== Segment start ==

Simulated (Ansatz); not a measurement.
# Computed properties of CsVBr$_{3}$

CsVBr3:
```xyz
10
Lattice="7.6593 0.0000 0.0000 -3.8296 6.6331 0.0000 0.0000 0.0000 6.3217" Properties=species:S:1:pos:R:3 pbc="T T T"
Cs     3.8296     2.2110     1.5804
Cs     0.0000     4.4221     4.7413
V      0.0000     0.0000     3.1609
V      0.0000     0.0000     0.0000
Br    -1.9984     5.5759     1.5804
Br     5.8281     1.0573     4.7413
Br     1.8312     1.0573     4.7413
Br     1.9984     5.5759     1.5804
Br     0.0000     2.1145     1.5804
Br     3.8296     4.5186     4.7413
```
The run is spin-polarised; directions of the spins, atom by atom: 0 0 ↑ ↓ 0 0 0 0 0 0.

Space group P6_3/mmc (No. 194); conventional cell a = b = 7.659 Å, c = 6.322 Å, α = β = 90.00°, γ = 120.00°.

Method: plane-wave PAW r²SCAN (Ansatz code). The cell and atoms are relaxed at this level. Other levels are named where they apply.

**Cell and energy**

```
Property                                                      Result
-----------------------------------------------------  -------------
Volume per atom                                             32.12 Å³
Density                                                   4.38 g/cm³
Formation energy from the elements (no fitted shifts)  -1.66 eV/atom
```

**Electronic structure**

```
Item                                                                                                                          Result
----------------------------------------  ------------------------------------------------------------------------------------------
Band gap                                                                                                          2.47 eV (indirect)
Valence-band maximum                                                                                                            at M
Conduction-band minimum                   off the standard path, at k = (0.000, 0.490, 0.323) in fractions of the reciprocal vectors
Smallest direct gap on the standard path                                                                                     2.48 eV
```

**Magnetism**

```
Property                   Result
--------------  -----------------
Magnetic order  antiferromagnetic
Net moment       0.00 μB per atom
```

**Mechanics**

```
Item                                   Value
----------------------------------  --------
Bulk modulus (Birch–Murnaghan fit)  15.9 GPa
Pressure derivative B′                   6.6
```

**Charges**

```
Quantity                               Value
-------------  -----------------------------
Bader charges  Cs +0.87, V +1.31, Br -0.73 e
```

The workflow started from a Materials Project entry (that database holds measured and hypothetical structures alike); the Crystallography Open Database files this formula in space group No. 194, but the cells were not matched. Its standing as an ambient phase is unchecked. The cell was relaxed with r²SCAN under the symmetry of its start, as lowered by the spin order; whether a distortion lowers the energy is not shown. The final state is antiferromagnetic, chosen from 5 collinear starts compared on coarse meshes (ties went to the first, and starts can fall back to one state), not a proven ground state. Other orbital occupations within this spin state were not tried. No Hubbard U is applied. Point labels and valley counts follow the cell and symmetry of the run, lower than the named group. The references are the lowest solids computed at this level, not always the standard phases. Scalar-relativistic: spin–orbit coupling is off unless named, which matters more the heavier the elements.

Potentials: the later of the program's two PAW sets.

== Segment end ==

ASSIGNED TASK ▸ Up to and including the line that contains "The run is spin-polarised;", output the records above exactly, beginning with their first line.

WRITTEN ANSWER ▸
Simulated (Ansatz); not a measurement.
# Computed properties of CsVBr$_{3}$

CsVBr3:
```xyz
10
Lattice="7.6593 0.0000 0.0000 -3.8296 6.6331 0.0000 0.0000 0.0000 6.3217" Properties=species:S:1:pos:R:3 pbc="T T T"
Cs     3.8296     2.2110     1.5804
Cs     0.0000     4.4221     4.7413
V      0.0000     0.0000     3.1609
V      0.0000     0.0000     0.0000
Br    -1.9984     5.5759     1.5804
Br     5.8281     1.0573     4.7413
Br     1.8312     1.0573     4.7413
Br     1.9984     5.5759     1.5804
Br     0.0000     2.1145     1.5804
Br     3.8296     4.5186     4.7413
```
The run is spin-polarised; directions of the spins, atom by atom: 0 0 ↑ ↓ 0 0 0 0 0 0.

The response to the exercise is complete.